Work instruction —
Below is a block of data; give all of it again word for word.

○ ○ ○ ○ ○ ○ ○

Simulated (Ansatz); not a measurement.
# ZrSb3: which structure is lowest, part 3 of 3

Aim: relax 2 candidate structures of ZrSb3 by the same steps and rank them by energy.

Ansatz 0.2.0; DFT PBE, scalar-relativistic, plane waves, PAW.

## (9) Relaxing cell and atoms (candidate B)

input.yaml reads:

○ ○ ○ ○ ○ ○ ○

Task answer —
Simulated (Ansatz); not a measurement.
# ZrSb3: which structure is lowest, part 3 of 3

Aim: relax 2 candidate structures of ZrSb3 by the same steps and rank them by energy.

Ansatz 0.2.0; DFT PBE, scalar-relativistic, plane waves, PAW.

## (9) Relaxing cell and atoms (candidate B)

input.yaml reads:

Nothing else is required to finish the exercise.